### Brief:
This task calls for every entry below to be repeated exactly.

*** Opening of Provided data ***

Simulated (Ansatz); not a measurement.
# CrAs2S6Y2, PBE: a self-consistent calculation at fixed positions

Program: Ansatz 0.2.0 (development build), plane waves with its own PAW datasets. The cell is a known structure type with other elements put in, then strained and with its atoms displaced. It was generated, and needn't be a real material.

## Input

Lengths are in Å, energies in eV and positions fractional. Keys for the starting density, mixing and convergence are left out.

*** Close of Provided data ***

### Written answer:
Simulated (Ansatz); not a measurement.
# CrAs2S6Y2, PBE: a self-consistent calculation at fixed positions

Program: Ansatz 0.2.0 (development build), plane waves with its own PAW datasets. The cell is a known structure type with other elements put in, then strained and with its atoms displaced. It was generated, and needn't be a real material.

## Input

Lengths are in Å, energies in eV and positions fractional. Keys for the starting density, mixing and convergence are left out.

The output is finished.